Print the following entries without any change.

[Opening Supplied information section]

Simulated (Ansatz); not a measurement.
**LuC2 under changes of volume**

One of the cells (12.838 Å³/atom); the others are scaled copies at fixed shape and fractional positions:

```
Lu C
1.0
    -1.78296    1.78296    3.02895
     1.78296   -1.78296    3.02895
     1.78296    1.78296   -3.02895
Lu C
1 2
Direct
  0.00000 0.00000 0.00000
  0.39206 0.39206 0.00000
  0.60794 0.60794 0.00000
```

[Closing Supplied information section]

▸ Exercise result
Simulated (Ansatz); not a measurement.
**LuC2 under changes of volume**

One of the cells (12.838 Å³/atom); the others are scaled copies at fixed shape and fractional positions:

```
Lu C
1.0
    -1.78296    1.78296    3.02895
     1.78296   -1.78296    3.02895
     1.78296    1.78296   -3.02895
Lu C
1 2
Direct
  0.00000 0.00000 0.00000
  0.39206 0.39206 0.00000
  0.60794 0.60794 0.00000
```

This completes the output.